*DATA SHOWN*.
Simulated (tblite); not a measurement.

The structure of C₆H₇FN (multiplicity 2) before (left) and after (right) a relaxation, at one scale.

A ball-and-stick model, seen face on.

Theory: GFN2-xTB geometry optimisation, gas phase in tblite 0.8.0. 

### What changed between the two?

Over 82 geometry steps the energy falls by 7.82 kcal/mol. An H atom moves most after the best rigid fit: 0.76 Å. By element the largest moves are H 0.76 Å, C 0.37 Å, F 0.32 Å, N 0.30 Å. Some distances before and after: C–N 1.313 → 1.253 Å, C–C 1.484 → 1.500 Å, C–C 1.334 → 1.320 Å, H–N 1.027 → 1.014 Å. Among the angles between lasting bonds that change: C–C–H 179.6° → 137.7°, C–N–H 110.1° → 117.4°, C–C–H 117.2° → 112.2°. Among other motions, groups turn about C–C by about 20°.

*ACTION ITEM*.
Copy out the range of lines above starting at the line with "A ball-and-stick model, seen face on." and ending at the line with "### What changed between the two?", exactly and including both.

*SOLUTION*.
A ball-and-stick model, seen face on.

Theory: GFN2-xTB geometry optimisation, gas phase in tblite 0.8.0. 

### What changed between the two?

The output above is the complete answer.